[Given records — start]
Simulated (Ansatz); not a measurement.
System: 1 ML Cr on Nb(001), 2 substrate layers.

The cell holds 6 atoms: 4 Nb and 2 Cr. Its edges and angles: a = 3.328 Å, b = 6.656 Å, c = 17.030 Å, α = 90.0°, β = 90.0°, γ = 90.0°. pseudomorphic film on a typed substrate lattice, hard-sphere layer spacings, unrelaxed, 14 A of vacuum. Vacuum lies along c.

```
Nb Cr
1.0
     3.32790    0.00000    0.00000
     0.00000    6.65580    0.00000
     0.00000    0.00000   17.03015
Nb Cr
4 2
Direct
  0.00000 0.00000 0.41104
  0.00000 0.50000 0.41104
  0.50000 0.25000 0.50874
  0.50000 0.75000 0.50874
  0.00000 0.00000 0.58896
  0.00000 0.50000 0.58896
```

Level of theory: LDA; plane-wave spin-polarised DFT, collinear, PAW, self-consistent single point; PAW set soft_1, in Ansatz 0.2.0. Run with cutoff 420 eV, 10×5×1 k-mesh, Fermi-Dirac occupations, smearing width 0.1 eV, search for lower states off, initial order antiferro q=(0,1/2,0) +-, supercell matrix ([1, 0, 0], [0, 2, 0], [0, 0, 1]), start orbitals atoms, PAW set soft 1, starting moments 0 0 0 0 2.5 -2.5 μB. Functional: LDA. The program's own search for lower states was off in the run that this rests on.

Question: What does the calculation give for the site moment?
[Given records — finish]

Only an exact copy of the listing above, from its first line up to and including the line with "System: 1 ML", counts as the answer.

Simulated (Ansatz); not a measurement.
System: 1 ML Cr on Nb(001), 2 substrate layers.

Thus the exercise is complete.